### EXERCISE
With the first line below as the start and the line containing "2.24 | 5.3 |" as the end, copy every line between them exactly, ends included.

(INFORMATION SUPPLIED)

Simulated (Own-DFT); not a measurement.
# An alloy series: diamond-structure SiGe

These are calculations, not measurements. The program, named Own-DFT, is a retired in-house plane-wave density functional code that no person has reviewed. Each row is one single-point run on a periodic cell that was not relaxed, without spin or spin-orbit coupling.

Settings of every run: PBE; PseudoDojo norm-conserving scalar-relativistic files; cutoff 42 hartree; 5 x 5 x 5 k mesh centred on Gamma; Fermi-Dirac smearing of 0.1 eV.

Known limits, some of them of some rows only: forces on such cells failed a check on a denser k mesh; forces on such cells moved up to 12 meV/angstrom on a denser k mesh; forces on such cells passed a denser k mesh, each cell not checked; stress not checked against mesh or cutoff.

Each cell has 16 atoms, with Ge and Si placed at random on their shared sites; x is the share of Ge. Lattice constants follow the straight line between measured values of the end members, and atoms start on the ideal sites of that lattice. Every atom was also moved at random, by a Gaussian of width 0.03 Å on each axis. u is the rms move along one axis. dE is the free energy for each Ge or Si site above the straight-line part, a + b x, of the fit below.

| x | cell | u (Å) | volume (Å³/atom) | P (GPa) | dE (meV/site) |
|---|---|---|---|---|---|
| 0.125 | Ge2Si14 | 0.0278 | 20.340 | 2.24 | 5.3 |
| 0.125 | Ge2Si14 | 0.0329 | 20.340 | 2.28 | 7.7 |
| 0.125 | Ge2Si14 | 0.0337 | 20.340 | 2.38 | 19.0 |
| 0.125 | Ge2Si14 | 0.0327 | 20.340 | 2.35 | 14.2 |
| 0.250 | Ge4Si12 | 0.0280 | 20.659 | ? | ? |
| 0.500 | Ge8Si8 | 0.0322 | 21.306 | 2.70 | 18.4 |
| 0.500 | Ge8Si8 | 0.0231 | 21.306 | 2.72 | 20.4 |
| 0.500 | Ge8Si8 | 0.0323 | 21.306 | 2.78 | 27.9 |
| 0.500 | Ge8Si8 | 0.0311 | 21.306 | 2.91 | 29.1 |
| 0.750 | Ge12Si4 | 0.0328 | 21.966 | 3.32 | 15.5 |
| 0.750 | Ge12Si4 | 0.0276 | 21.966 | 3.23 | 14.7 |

(End INFORMATION SUPPLIED)

### ANSWER SECTION
Simulated (Own-DFT); not a measurement.
# An alloy series: diamond-structure SiGe

These are calculations, not measurements. The program, named Own-DFT, is a retired in-house plane-wave density functional code that no person has reviewed. Each row is one single-point run on a periodic cell that was not relaxed, without spin or spin-orbit coupling.

Settings of every run: PBE; PseudoDojo norm-conserving scalar-relativistic files; cutoff 42 hartree; 5 x 5 x 5 k mesh centred on Gamma; Fermi-Dirac smearing of 0.1 eV.

Known limits, some of them of some rows only: forces on such cells failed a check on a denser k mesh; forces on such cells moved up to 12 meV/angstrom on a denser k mesh; forces on such cells passed a denser k mesh, each cell not checked; stress not checked against mesh or cutoff.

Each cell has 16 atoms, with Ge and Si placed at random on their shared sites; x is the share of Ge. Lattice constants follow the straight line between measured values of the end members, and atoms start on the ideal sites of that lattice. Every atom was also moved at random, by a Gaussian of width 0.03 Å on each axis. u is the rms move along one axis. dE is the free energy for each Ge or Si site above the straight-line part, a + b x, of the fit below.

| x | cell | u (Å) | volume (Å³/atom) | P (GPa) | dE (meV/site) |
|---|---|---|---|---|---|
| 0.125 | Ge2Si14 | 0.0278 | 20.340 | 2.24 | 5.3 |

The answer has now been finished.